Brief.
The entire listing is to be repeated verbatim.

═════ Supplied data

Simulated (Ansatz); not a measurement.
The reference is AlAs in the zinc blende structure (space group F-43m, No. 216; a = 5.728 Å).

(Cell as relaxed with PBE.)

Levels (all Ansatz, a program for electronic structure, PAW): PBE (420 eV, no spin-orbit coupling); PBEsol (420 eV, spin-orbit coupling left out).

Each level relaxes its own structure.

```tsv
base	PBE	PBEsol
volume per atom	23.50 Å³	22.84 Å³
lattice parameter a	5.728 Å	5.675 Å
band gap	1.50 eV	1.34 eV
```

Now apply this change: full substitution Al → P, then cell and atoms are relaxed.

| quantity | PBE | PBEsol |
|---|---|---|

══════════

Exercise solution.
Simulated (Ansatz); not a measurement.
The reference is AlAs in the zinc blende structure (space group F-43m, No. 216; a = 5.728 Å).

(Cell as relaxed with PBE.)

Levels (all Ansatz, a program for electronic structure, PAW): PBE (420 eV, no spin-orbit coupling); PBEsol (420 eV, spin-orbit coupling left out).

Each level relaxes its own structure.

```tsv
base	PBE	PBEsol
volume per atom	23.50 Å³	22.84 Å³
lattice parameter a	5.728 Å	5.675 Å
band gap	1.50 eV	1.34 eV
```

Now apply this change: full substitution Al → P, then cell and atoms are relaxed.

| quantity | PBE | PBEsol |
|---|---|---|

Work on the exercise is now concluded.